##### Data

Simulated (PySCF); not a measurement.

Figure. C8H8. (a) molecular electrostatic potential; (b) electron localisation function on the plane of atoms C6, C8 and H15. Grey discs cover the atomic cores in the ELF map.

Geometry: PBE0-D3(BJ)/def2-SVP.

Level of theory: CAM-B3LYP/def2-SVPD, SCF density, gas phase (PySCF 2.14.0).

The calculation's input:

##########

## Task item
Your output should consist solely of the lines from the beginning of the entries through the line containing "Level of theory: CAM-B3LYP/def2-SVPD, SCF", reproduced exactly.

## Your solution
Simulated (PySCF); not a measurement.

Figure. C8H8. (a) molecular electrostatic potential; (b) electron localisation function on the plane of atoms C6, C8 and H15. Grey discs cover the atomic cores in the ELF map.

Geometry: PBE0-D3(BJ)/def2-SVP.

Level of theory: CAM-B3LYP/def2-SVPD, SCF density, gas phase (PySCF 2.14.0).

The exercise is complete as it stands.